(Excerpted data)

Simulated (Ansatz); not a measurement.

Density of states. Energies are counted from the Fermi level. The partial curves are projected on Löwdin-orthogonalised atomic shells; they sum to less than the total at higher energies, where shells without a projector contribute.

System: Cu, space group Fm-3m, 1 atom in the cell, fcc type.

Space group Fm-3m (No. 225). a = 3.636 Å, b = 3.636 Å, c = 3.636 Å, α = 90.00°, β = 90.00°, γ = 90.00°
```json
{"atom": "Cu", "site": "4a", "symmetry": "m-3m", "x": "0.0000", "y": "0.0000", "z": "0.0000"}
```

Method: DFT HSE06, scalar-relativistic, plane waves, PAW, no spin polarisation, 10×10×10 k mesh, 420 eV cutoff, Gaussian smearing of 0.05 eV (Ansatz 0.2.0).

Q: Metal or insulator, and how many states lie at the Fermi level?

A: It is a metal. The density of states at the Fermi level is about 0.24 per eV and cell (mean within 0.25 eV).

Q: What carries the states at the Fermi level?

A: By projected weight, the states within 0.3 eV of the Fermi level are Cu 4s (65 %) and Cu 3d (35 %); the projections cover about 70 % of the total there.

(End Excerpted data)

Activity:
Write the opening line of the data above and every line after it, exactly, stopping once you have written the line with "System: Cu, space".

Exercise answer:
Simulated (Ansatz); not a measurement.

Density of states. Energies are counted from the Fermi level. The partial curves are projected on Löwdin-orthogonalised atomic shells; they sum to less than the total at higher energies, where shells without a projector contribute.

System: Cu, space group Fm-3m, 1 atom in the cell, fcc type.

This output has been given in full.